> Provided records:
============================================================

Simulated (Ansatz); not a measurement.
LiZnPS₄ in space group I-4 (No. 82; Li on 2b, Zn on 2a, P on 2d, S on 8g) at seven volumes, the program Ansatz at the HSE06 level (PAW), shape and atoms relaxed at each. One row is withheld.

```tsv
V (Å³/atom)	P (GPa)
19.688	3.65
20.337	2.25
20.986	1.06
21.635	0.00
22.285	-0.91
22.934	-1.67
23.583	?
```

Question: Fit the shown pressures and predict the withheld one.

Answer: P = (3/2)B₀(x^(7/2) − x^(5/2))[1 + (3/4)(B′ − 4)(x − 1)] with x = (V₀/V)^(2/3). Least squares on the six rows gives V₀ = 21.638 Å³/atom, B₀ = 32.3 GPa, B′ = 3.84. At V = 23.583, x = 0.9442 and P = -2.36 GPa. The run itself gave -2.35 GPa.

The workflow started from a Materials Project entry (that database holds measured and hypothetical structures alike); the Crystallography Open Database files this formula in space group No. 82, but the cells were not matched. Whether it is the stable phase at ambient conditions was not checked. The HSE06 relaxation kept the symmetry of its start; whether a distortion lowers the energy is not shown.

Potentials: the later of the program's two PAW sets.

============================================================

> Exercise:
The lines above from the one containing "Question: Fit the" through the one containing "Answer: P = (3/2)B₀(x^(7/2)" are to be set down exactly, and no others.

> Response area:
Question: Fit the shown pressures and predict the withheld one.

Answer: P = (3/2)B₀(x^(7/2) − x^(5/2))[1 + (3/4)(B′ − 4)(x − 1)] with x = (V₀/V)^(2/3). Least squares on the six rows gives V₀ = 21.638 Å³/atom, B₀ = 32.3 GPa, B′ = 3.84. At V = 23.583, x = 0.9442 and P = -2.36 GPa. The run itself gave -2.35 GPa.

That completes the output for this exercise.